# Work instruction
Output each entry in full so that the result matches the data exactly.

+++++

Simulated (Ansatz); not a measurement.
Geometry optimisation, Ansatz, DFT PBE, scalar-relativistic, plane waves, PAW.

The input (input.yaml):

+++++

# Answer area
Simulated (Ansatz); not a measurement.
Geometry optimisation, Ansatz, DFT PBE, scalar-relativistic, plane waves, PAW.

The input (input.yaml):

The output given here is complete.